* REQUIRED ACTION
Each entry in the listing must be set down again word for word.

* DATA PROVIDED
=-=-=
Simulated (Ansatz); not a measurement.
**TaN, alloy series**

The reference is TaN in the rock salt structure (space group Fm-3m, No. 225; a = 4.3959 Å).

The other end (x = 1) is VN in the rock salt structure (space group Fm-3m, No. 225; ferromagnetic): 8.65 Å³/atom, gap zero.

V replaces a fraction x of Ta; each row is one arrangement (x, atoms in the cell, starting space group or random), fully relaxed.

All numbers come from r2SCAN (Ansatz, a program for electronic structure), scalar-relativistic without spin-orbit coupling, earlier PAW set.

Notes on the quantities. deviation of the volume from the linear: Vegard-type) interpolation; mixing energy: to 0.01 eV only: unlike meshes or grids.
=-=-=

* ANSWER BOX
Simulated (Ansatz); not a measurement.
**TaN, alloy series**

The reference is TaN in the rock salt structure (space group Fm-3m, No. 225; a = 4.3959 Å).

The other end (x = 1) is VN in the rock salt structure (space group Fm-3m, No. 225; ferromagnetic): 8.65 Å³/atom, gap zero.

V replaces a fraction x of Ta; each row is one arrangement (x, atoms in the cell, starting space group or random), fully relaxed.

All numbers come from r2SCAN (Ansatz, a program for electronic structure), scalar-relativistic without spin-orbit coupling, earlier PAW set.

Notes on the quantities. deviation of the volume from the linear: Vegard-type) interpolation; mixing energy: to 0.01 eV only: unlike meshes or grids.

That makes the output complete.